**Activity**
Copy down all of the data underneath, exactly as shown.

**Supplied records**
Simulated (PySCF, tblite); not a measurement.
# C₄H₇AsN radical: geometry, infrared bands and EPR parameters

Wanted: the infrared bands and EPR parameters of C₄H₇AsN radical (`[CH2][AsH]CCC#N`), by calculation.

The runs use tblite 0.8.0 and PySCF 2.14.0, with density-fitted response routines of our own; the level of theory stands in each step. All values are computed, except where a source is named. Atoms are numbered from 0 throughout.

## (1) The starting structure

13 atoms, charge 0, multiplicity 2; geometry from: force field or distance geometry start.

**Task output**
Simulated (PySCF, tblite); not a measurement.
# C₄H₇AsN radical: geometry, infrared bands and EPR parameters

Wanted: the infrared bands and EPR parameters of C₄H₇AsN radical (`[CH2][AsH]CCC#N`), by calculation.

The runs use tblite 0.8.0 and PySCF 2.14.0, with density-fitted response routines of our own; the level of theory stands in each step. All values are computed, except where a source is named. Atoms are numbered from 0 throughout.

## (1) The starting structure

13 atoms, charge 0, multiplicity 2; geometry from: force field or distance geometry start.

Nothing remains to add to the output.